[RECORDS PROVIDED Boundary: Start]
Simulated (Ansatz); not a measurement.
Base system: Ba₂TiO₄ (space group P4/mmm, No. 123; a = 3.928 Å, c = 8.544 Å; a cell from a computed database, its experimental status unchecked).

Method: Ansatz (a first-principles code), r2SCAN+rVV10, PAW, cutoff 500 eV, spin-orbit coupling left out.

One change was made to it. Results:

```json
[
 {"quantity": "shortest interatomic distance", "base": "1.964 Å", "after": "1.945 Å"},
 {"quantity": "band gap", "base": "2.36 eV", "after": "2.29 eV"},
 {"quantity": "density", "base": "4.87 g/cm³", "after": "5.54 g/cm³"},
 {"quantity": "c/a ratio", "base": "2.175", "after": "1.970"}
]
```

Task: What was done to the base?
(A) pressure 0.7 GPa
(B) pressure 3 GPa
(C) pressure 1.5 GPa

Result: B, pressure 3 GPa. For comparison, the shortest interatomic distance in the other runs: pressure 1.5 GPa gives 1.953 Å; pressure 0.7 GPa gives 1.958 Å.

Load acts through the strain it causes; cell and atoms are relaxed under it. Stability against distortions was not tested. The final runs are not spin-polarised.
[RECORDS PROVIDED Boundary: End]

BRIEF |
Exactly as they stand, please print the lines from the first line of the records above down to the line that includes "Base system: Ba₂TiO₄", both of those included and no others.

ANSWER BOX |
Simulated (Ansatz); not a measurement.
Base system: Ba₂TiO₄ (space group P4/mmm, No. 123; a = 3.928 Å, c = 8.544 Å; a cell from a computed database, its experimental status unchecked).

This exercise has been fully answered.